Study material:
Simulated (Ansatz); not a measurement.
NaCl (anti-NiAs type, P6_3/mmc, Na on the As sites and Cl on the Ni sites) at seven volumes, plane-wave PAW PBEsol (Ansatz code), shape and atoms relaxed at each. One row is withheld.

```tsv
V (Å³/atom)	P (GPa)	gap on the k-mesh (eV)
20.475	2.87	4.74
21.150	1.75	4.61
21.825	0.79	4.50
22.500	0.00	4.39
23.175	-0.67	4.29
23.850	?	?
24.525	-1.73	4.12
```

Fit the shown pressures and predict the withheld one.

Brief: All of the records need to be returned exactly as they are.

Result:
Simulated (Ansatz); not a measurement.
NaCl (anti-NiAs type, P6_3/mmc, Na on the As sites and Cl on the Ni sites) at seven volumes, plane-wave PAW PBEsol (Ansatz code), shape and atoms relaxed at each. One row is withheld.

```tsv
V (Å³/atom)	P (GPa)	gap on the k-mesh (eV)
20.475	2.87	4.74
21.150	1.75	4.61
21.825	0.79	4.50
22.500	0.00	4.39
23.175	-0.67	4.29
23.850	?	?
24.525	-1.73	4.12
```

Fit the shown pressures and predict the withheld one.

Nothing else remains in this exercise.